Work instruction: From the first line to the last, print the records exactly.

= = =
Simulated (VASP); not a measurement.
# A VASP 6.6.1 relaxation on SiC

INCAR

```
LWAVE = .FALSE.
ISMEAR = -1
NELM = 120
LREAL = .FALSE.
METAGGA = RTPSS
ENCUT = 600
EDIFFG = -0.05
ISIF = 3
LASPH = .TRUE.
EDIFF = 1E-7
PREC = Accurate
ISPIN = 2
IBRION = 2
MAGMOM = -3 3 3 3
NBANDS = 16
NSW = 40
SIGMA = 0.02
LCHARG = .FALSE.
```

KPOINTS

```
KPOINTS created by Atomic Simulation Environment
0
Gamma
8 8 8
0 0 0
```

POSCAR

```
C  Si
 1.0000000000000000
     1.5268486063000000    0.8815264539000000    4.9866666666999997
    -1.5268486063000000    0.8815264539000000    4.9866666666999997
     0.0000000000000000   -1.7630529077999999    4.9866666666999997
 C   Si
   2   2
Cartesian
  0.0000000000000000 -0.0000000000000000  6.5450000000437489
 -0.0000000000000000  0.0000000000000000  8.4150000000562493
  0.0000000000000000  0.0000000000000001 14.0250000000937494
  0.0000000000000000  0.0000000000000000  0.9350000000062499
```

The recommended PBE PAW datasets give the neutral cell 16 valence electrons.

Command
= = =

Task solution:
Simulated (VASP); not a measurement.
# A VASP 6.6.1 relaxation on SiC

INCAR

```
LWAVE = .FALSE.
ISMEAR = -1
NELM = 120
LREAL = .FALSE.
METAGGA = RTPSS
ENCUT = 600
EDIFFG = -0.05
ISIF = 3
LASPH = .TRUE.
EDIFF = 1E-7
PREC = Accurate
ISPIN = 2
IBRION = 2
MAGMOM = -3 3 3 3
NBANDS = 16
NSW = 40
SIGMA = 0.02
LCHARG = .FALSE.
```

KPOINTS

```
KPOINTS created by Atomic Simulation Environment
0
Gamma
8 8 8
0 0 0
```

POSCAR

```
C  Si
 1.0000000000000000
     1.5268486063000000    0.8815264539000000    4.9866666666999997
    -1.5268486063000000    0.8815264539000000    4.9866666666999997
     0.0000000000000000   -1.7630529077999999    4.9866666666999997
 C   Si
   2   2
Cartesian
  0.0000000000000000 -0.0000000000000000  6.5450000000437489
 -0.0000000000000000  0.0000000000000000  8.4150000000562493
  0.0000000000000000  0.0000000000000001 14.0250000000937494
  0.0000000000000000  0.0000000000000000  0.9350000000062499
```

The recommended PBE PAW datasets give the neutral cell 16 valence electrons.

Command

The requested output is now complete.